--*--
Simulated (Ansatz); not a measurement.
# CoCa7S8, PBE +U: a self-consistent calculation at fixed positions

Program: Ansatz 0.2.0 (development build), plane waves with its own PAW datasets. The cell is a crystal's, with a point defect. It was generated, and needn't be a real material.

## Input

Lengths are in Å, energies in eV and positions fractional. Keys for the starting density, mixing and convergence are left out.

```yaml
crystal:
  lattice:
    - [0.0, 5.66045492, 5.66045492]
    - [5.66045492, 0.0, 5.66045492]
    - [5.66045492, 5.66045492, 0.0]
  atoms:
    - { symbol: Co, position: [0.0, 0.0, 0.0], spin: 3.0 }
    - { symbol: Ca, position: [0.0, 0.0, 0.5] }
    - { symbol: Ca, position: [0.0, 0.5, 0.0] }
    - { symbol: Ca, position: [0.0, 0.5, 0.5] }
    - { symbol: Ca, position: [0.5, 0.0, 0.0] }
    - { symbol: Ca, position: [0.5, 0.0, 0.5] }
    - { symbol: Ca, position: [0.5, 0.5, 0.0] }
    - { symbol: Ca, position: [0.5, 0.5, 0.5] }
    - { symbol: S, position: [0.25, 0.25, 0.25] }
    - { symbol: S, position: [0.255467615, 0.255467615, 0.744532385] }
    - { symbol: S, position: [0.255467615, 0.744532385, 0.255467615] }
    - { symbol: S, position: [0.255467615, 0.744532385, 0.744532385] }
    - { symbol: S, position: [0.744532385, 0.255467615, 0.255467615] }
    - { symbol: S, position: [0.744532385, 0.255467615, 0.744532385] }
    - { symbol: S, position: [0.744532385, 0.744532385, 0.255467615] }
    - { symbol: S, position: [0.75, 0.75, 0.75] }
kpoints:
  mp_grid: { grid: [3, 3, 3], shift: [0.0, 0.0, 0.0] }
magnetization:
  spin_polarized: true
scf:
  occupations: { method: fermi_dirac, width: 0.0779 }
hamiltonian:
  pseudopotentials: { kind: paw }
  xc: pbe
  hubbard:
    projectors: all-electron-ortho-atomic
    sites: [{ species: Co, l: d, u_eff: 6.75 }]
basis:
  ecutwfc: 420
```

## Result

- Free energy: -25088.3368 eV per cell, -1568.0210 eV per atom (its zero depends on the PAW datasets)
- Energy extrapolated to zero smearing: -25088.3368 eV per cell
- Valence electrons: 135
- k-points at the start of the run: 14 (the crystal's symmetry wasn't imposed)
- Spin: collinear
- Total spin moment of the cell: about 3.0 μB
--*--

WORK INSTRUCTION
Copy nothing beyond the line containing "# CoCa7S8, PBE". Transcribe exactly from the first line of the entries down to that line, inclusive.

TASK OUTPUT
Simulated (Ansatz); not a measurement.
# CoCa7S8, PBE +U: a self-consistent calculation at fixed positions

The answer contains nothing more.